- Opening Delimiter -

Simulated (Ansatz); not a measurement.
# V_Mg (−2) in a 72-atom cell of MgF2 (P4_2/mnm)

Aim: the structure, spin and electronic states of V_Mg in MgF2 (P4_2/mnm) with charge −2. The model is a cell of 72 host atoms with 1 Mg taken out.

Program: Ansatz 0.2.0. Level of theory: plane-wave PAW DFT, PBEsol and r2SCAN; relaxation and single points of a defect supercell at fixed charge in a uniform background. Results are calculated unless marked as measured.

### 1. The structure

- Closing Delimiter -

> _WORK INSTRUCTION_: Return, exactly as they stand, the lines from the start of the records above through the line with "Aim: the structure, spin", both ends included, and no other lines.

> _RESULT_:
Simulated (Ansatz); not a measurement.
# V_Mg (−2) in a 72-atom cell of MgF2 (P4_2/mnm)

Aim: the structure, spin and electronic states of V_Mg in MgF2 (P4_2/mnm) with charge −2. The model is a cell of 72 host atoms with 1 Mg taken out.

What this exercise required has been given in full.